## ACTIVITY
A word-for-word repeat of all the data is the goal.

## MATERIAL PROVIDED
=== Section Start ===

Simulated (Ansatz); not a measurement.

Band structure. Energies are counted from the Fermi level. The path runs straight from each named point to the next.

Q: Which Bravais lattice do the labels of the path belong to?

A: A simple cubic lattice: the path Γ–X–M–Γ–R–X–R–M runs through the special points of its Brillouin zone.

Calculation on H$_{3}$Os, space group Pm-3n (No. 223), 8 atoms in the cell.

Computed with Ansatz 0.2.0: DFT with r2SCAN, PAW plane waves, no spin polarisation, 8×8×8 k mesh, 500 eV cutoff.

=== Section End ===

## ANSWER AREA
Simulated (Ansatz); not a measurement.

Band structure. Energies are counted from the Fermi level. The path runs straight from each named point to the next.

Q: Which Bravais lattice do the labels of the path belong to?

A: A simple cubic lattice: the path Γ–X–M–Γ–R–X–R–M runs through the special points of its Brillouin zone.

Calculation on H$_{3}$Os, space group Pm-3n (No. 223), 8 atoms in the cell.

Computed with Ansatz 0.2.0: DFT with r2SCAN, PAW plane waves, no spin polarisation, 8×8×8 k mesh, 500 eV cutoff.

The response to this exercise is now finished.